* [EXTRACTED INFORMATION]
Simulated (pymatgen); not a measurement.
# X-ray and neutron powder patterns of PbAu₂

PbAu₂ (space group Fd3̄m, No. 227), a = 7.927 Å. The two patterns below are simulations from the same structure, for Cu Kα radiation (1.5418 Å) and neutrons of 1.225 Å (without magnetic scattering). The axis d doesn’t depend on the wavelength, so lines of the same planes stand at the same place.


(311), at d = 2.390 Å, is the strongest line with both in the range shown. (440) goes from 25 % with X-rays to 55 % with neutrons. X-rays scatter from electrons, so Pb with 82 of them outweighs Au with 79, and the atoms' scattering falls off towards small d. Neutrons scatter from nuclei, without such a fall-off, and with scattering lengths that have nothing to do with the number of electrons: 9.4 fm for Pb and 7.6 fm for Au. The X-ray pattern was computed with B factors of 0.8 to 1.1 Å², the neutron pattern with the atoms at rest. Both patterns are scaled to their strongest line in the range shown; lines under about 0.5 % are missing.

* [WORK TASK]
Reproduce only the lines above, starting at the line with "# X-ray and neutron powder patterns of PbAu₂" and ending at the line with "PbAu₂ (space group", exactly as written.

* [ANSWER AREA]
# X-ray and neutron powder patterns of PbAu₂

PbAu₂ (space group Fd3̄m, No. 227), a = 7.927 Å. The two patterns below are simulations from the same structure, for Cu Kα radiation (1.5418 Å) and neutrons of 1.225 Å (without magnetic scattering). The axis d doesn’t depend on the wavelength, so lines of the same planes stand at the same place.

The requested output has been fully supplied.